=== Assignment ===
Your response should consist of the records, reproduced exactly.

..............................
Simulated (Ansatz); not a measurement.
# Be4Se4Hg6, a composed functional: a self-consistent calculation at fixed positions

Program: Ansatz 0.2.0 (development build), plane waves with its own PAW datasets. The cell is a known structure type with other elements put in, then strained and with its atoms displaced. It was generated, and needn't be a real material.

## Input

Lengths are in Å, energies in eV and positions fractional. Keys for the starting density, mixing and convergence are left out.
..............................

=== Written solution ===
Simulated (Ansatz); not a measurement.
# Be4Se4Hg6, a composed functional: a self-consistent calculation at fixed positions

Program: Ansatz 0.2.0 (development build), plane waves with its own PAW datasets. The cell is a known structure type with other elements put in, then strained and with its atoms displaced. It was generated, and needn't be a real material.

## Input

Lengths are in Å, energies in eV and positions fractional. Keys for the starting density, mixing and convergence are left out.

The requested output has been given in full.